───

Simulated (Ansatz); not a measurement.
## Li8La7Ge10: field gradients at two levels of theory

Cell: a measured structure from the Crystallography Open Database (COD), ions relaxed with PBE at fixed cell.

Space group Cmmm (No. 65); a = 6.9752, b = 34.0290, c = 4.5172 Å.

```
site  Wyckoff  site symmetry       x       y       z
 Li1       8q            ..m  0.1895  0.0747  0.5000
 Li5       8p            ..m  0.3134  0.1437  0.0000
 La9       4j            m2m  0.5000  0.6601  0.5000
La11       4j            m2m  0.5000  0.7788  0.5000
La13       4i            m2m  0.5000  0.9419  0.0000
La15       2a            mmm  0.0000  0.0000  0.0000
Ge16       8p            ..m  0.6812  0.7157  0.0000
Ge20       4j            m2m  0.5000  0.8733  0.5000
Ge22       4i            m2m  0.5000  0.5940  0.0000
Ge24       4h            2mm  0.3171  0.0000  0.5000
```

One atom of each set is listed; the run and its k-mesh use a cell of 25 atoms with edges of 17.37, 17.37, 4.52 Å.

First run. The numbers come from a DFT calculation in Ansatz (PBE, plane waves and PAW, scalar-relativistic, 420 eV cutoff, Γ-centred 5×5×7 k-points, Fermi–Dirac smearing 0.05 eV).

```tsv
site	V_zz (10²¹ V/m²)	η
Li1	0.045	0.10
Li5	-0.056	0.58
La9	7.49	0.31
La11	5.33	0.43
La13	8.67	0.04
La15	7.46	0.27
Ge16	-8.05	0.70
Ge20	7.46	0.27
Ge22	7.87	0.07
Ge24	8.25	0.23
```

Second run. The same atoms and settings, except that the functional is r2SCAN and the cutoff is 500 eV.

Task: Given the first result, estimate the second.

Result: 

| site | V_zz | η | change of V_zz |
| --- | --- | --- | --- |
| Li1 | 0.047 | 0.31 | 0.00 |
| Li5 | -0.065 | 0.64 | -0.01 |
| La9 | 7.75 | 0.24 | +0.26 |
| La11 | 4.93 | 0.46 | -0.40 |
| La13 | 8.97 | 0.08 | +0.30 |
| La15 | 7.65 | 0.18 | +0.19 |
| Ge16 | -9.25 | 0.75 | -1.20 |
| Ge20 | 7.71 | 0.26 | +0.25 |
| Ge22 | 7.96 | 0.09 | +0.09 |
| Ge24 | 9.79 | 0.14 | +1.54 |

───

◆ **Required action**
The answer must hold exactly the lines of the entries above, from the first line through the line that contains "One atom of", and no others.

◆ **Exercise result**
Simulated (Ansatz); not a measurement.
## Li8La7Ge10: field gradients at two levels of theory

Cell: a measured structure from the Crystallography Open Database (COD), ions relaxed with PBE at fixed cell.

Space group Cmmm (No. 65); a = 6.9752, b = 34.0290, c = 4.5172 Å.

```
site  Wyckoff  site symmetry       x       y       z
 Li1       8q            ..m  0.1895  0.0747  0.5000
 Li5       8p            ..m  0.3134  0.1437  0.0000
 La9       4j            m2m  0.5000  0.6601  0.5000
La11       4j            m2m  0.5000  0.7788  0.5000
La13       4i            m2m  0.5000  0.9419  0.0000
La15       2a            mmm  0.0000  0.0000  0.0000
Ge16       8p            ..m  0.6812  0.7157  0.0000
Ge20       4j            m2m  0.5000  0.8733  0.5000
Ge22       4i            m2m  0.5000  0.5940  0.0000
Ge24       4h            2mm  0.3171  0.0000  0.5000
```

One atom of each set is listed; the run and its k-mesh use a cell of 25 atoms with edges of 17.37, 17.37, 4.52 Å.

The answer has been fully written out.